- [Exercise]:
Return only that part of the material below which starts with the line containing "0.02 | -0.39 |" and goes on through the line containing "0.56 | +0.18 |", restated exactly.

====

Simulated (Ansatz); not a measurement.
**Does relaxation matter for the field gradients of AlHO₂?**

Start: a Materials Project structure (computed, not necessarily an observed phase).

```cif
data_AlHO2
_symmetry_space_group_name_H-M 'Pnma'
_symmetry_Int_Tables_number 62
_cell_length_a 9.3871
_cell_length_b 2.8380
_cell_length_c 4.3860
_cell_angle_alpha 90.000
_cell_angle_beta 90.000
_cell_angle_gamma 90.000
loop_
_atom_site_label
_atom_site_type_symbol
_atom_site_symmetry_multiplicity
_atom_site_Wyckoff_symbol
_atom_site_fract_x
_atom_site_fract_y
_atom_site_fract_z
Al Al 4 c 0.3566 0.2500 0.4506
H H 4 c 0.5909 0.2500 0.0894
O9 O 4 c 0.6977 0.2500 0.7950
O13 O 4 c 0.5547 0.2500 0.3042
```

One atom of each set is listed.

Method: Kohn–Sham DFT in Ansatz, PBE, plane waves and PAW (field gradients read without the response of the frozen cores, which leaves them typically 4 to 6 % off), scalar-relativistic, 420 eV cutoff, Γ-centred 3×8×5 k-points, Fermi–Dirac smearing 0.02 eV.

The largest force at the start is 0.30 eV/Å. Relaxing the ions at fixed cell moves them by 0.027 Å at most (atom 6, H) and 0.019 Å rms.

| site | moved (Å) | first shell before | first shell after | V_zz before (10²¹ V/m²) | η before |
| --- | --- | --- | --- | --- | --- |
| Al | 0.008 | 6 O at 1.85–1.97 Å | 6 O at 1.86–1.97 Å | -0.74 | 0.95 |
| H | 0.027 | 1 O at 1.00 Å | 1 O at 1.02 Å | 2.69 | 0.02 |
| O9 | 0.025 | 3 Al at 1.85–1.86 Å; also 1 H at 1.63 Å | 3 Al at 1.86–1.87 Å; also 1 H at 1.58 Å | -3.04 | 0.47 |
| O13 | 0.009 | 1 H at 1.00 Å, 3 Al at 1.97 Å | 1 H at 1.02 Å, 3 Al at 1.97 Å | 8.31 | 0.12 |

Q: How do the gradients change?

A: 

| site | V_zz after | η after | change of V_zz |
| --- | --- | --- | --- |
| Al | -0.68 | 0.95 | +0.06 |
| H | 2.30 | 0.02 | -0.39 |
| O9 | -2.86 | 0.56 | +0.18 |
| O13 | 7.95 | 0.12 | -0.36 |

====

- [Response box]:
| H | 2.30 | 0.02 | -0.39 |
| O9 | -2.86 | 0.56 | +0.18 |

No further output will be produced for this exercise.